===============

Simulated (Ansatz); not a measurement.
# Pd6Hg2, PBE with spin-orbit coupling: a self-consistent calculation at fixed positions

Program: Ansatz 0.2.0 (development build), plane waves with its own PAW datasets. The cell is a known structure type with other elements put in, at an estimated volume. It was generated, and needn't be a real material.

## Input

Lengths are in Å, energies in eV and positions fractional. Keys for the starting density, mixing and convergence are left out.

===============

Work order -> Every entry should be reproduced word for word.

Task answer ->
Simulated (Ansatz); not a measurement.
# Pd6Hg2, PBE with spin-orbit coupling: a self-consistent calculation at fixed positions

Program: Ansatz 0.2.0 (development build), plane waves with its own PAW datasets. The cell is a known structure type with other elements put in, at an estimated volume. It was generated, and needn't be a real material.

## Input

Lengths are in Å, energies in eV and positions fractional. Keys for the starting density, mixing and convergence are left out.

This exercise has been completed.